_____

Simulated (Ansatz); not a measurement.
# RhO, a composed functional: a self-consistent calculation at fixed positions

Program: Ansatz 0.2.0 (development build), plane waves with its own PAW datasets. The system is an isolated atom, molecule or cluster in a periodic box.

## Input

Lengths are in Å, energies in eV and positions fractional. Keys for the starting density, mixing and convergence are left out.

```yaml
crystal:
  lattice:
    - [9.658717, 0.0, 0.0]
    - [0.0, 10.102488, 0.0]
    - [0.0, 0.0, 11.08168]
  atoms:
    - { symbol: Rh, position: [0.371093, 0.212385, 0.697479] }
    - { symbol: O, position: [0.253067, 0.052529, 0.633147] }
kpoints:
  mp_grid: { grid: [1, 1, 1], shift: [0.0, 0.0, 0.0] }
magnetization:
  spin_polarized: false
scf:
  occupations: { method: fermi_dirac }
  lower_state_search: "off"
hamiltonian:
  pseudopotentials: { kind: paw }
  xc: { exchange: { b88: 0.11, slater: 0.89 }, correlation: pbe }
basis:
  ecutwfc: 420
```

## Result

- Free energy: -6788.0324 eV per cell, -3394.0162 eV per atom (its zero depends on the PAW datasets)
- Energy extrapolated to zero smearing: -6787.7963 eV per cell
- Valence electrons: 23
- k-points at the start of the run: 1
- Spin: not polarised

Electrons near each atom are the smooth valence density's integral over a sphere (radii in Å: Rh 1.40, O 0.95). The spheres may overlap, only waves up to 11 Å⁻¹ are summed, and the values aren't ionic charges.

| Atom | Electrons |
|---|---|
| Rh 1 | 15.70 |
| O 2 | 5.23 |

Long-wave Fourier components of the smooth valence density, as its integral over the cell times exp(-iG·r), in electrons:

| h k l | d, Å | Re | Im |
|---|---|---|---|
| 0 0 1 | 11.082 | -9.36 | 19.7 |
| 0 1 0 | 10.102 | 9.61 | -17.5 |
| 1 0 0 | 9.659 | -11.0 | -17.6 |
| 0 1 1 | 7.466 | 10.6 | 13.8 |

_____

BRIEF.
Take the lines above from the one containing "-9.36 | 19.7 |" down to the one containing "-11.0 | -17.6 |", and transcribe them exactly, both ends included.

EXERCISE RESULT.
| 0 0 1 | 11.082 | -9.36 | 19.7 |
| 0 1 0 | 10.102 | 9.61 | -17.5 |
| 1 0 0 | 9.659 | -11.0 | -17.6 |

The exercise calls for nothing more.